------ Material supplied ------
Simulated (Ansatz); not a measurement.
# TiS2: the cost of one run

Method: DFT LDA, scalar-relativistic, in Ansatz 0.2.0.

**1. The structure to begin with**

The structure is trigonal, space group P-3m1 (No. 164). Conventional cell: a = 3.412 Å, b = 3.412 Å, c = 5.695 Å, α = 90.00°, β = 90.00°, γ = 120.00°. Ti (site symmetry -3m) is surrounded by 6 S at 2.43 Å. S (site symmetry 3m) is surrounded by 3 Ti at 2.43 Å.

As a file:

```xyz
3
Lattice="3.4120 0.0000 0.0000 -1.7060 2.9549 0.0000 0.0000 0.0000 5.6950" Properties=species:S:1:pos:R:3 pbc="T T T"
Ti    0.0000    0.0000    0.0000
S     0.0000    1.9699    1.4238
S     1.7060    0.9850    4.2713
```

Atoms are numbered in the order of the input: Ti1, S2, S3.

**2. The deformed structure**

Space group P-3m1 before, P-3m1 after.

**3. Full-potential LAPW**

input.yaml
------

Brief: Reproduce the entries above exactly, starting at their first line and finishing with the line that contains "to begin with**".

Result:
Simulated (Ansatz); not a measurement.
# TiS2: the cost of one run

Method: DFT LDA, scalar-relativistic, in Ansatz 0.2.0.

**1. The structure to begin with**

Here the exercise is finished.